*** Opening LISTED RECORDS ***

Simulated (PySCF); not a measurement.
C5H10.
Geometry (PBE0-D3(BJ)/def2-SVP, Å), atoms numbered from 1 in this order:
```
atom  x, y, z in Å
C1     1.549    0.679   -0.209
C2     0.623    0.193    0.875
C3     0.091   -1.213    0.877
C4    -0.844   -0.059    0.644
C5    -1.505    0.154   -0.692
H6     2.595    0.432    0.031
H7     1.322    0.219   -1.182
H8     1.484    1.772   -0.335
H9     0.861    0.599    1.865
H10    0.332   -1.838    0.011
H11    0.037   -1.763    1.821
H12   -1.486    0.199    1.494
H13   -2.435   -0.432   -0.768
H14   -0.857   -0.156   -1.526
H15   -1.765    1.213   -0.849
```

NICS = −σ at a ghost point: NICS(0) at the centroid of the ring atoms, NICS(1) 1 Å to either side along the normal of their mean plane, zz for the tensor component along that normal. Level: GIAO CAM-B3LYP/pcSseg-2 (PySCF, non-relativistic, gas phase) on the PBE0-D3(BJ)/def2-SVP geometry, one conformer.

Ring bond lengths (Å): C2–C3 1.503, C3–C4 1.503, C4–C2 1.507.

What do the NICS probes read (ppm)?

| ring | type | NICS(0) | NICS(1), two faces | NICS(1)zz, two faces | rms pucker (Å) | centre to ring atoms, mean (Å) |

*** Closing LISTED RECORDS ***

WORK ITEM: The answer is the lines above between the line holding "NICS = −σ at" and the line holding "What do the NICS probes read (ppm)?", inclusive, each written out exactly, and no others.

EXERCISE RESULT:
NICS = −σ at a ghost point: NICS(0) at the centroid of the ring atoms, NICS(1) 1 Å to either side along the normal of their mean plane, zz for the tensor component along that normal. Level: GIAO CAM-B3LYP/pcSseg-2 (PySCF, non-relativistic, gas phase) on the PBE0-D3(BJ)/def2-SVP geometry, one conformer.

Ring bond lengths (Å): C2–C3 1.503, C3–C4 1.503, C4–C2 1.507.

What do the NICS probes read (ppm)?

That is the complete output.